Action item: Of the material below, only the lines from the line containing "Take InSb in" down to the line containing "A: The electron" belong in the answer, written out exactly.

--- START ---

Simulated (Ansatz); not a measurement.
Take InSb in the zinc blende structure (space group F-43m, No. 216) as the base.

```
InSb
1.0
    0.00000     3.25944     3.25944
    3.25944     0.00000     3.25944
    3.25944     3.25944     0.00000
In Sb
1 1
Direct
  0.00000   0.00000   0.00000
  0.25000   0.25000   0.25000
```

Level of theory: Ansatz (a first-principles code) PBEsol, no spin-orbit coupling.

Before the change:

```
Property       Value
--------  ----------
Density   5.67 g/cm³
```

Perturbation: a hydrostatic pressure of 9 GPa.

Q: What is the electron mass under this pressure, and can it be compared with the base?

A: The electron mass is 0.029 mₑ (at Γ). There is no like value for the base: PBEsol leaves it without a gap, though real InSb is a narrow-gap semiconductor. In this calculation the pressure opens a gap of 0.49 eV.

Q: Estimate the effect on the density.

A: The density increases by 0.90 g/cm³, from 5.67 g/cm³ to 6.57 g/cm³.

--- END ---

Answer area:
Take InSb in the zinc blende structure (space group F-43m, No. 216) as the base.

```
InSb
1.0
    0.00000     3.25944     3.25944
    3.25944     0.00000     3.25944
    3.25944     3.25944     0.00000
In Sb
1 1
Direct
  0.00000   0.00000   0.00000
  0.25000   0.25000   0.25000
```

Level of theory: Ansatz (a first-principles code) PBEsol, no spin-orbit coupling.

Before the change:

```
Property       Value
--------  ----------
Density   5.67 g/cm³
```

Perturbation: a hydrostatic pressure of 9 GPa.

Q: What is the electron mass under this pressure, and can it be compared with the base?

A: The electron mass is 0.029 mₑ (at Γ). There is no like value for the base: PBEsol leaves it without a gap, though real InSb is a narrow-gap semiconductor. In this calculation the pressure opens a gap of 0.49 eV.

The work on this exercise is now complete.